__WORK REQUEST__:
Give every line of the listing word for word, beginning at the first and including the line with "8 atoms, charge 0, spin multiplicity 1." as the last.

__PROVIDED MATERIAL__:
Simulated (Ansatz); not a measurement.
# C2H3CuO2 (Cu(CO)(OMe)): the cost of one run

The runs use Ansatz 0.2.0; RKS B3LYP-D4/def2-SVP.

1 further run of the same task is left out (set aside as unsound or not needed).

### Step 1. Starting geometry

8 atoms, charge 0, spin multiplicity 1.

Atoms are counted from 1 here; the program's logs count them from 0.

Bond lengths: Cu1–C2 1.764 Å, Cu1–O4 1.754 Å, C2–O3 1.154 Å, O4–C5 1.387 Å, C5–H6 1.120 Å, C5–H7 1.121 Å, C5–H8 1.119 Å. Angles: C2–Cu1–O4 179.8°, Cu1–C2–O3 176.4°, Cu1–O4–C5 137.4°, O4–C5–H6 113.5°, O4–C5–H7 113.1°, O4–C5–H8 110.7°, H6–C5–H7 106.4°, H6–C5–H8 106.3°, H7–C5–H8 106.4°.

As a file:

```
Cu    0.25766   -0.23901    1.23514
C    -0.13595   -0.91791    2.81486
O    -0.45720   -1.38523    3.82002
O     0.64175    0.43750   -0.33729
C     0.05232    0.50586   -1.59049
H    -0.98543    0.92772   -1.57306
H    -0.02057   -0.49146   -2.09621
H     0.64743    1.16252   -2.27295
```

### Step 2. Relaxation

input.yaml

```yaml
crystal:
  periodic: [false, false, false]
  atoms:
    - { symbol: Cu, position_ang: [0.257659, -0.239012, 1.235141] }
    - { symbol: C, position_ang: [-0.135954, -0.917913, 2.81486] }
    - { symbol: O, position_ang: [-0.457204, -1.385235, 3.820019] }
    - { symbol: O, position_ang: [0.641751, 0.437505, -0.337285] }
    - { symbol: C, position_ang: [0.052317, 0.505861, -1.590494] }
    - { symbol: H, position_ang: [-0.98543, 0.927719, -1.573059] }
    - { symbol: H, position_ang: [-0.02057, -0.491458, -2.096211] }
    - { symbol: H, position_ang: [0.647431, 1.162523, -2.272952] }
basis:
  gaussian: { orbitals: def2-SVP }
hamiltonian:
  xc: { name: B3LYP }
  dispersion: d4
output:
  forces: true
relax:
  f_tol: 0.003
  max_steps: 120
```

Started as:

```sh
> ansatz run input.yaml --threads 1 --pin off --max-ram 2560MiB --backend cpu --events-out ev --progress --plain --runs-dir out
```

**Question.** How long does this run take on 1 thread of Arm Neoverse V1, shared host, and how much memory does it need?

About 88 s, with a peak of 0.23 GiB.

__SOLUTION__:
Simulated (Ansatz); not a measurement.
# C2H3CuO2 (Cu(CO)(OMe)): the cost of one run

The runs use Ansatz 0.2.0; RKS B3LYP-D4/def2-SVP.

1 further run of the same task is left out (set aside as unsound or not needed).

### Step 1. Starting geometry

8 atoms, charge 0, spin multiplicity 1.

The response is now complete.